(DATA EXTRACTS)
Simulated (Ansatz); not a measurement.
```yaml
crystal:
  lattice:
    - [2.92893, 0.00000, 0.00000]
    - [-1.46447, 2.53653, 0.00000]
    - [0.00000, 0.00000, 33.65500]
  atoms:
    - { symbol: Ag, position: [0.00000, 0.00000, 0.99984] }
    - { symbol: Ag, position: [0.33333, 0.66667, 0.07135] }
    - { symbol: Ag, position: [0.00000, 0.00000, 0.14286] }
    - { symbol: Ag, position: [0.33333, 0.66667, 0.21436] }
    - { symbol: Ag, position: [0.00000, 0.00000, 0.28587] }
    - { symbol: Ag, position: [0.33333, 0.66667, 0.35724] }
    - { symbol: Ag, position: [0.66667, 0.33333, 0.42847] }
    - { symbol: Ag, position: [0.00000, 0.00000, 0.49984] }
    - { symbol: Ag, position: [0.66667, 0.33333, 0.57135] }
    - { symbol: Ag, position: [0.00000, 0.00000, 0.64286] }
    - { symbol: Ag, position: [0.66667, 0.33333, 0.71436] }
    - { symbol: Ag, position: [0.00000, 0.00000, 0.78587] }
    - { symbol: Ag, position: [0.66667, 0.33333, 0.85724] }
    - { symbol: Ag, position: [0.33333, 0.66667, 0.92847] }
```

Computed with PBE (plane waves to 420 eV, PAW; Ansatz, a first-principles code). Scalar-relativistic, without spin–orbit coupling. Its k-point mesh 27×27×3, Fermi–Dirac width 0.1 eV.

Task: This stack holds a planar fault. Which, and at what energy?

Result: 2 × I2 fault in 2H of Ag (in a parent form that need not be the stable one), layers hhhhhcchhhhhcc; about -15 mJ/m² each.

(WORK INSTRUCTION) Please reproduce exactly the lines from the first one of the records above through the line containing "Task: This stack", both included, and nothing else.

(EXERCISE OUTPUT)
Simulated (Ansatz); not a measurement.
```yaml
crystal:
  lattice:
    - [2.92893, 0.00000, 0.00000]
    - [-1.46447, 2.53653, 0.00000]
    - [0.00000, 0.00000, 33.65500]
  atoms:
    - { symbol: Ag, position: [0.00000, 0.00000, 0.99984] }
    - { symbol: Ag, position: [0.33333, 0.66667, 0.07135] }
    - { symbol: Ag, position: [0.00000, 0.00000, 0.14286] }
    - { symbol: Ag, position: [0.33333, 0.66667, 0.21436] }
    - { symbol: Ag, position: [0.00000, 0.00000, 0.28587] }
    - { symbol: Ag, position: [0.33333, 0.66667, 0.35724] }
    - { symbol: Ag, position: [0.66667, 0.33333, 0.42847] }
    - { symbol: Ag, position: [0.00000, 0.00000, 0.49984] }
    - { symbol: Ag, position: [0.66667, 0.33333, 0.57135] }
    - { symbol: Ag, position: [0.00000, 0.00000, 0.64286] }
    - { symbol: Ag, position: [0.66667, 0.33333, 0.71436] }
    - { symbol: Ag, position: [0.00000, 0.00000, 0.78587] }
    - { symbol: Ag, position: [0.66667, 0.33333, 0.85724] }
    - { symbol: Ag, position: [0.33333, 0.66667, 0.92847] }
```

Computed with PBE (plane waves to 420 eV, PAW; Ansatz, a first-principles code). Scalar-relativistic, without spin–orbit coupling. Its k-point mesh 27×27×3, Fermi–Dirac width 0.1 eV.

Task: This stack holds a planar fault. Which, and at what energy?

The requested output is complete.